■ Work order:
Every word of the data below has to be copied faithfully.

------ Record extracts ------
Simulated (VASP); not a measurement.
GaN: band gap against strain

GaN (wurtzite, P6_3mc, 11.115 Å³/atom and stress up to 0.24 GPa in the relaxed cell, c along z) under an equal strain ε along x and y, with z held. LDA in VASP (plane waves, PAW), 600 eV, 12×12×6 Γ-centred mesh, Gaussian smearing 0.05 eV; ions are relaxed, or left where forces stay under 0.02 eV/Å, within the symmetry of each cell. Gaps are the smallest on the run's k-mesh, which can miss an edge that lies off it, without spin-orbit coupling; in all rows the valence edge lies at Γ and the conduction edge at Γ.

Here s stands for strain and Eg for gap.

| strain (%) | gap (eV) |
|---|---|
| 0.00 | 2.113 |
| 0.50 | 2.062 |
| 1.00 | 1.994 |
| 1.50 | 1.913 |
------

■ Answer space:
Simulated (VASP); not a measurement.
GaN: band gap against strain

GaN (wurtzite, P6_3mc, 11.115 Å³/atom and stress up to 0.24 GPa in the relaxed cell, c along z) under an equal strain ε along x and y, with z held. LDA in VASP (plane waves, PAW), 600 eV, 12×12×6 Γ-centred mesh, Gaussian smearing 0.05 eV; ions are relaxed, or left where forces stay under 0.02 eV/Å, within the symmetry of each cell. Gaps are the smallest on the run's k-mesh, which can miss an edge that lies off it, without spin-orbit coupling; in all rows the valence edge lies at Γ and the conduction edge at Γ.

Here s stands for strain and Eg for gap.

| strain (%) | gap (eV) |
|---|---|
| 0.00 | 2.113 |
| 0.50 | 2.062 |
| 1.00 | 1.994 |
| 1.50 | 1.913 |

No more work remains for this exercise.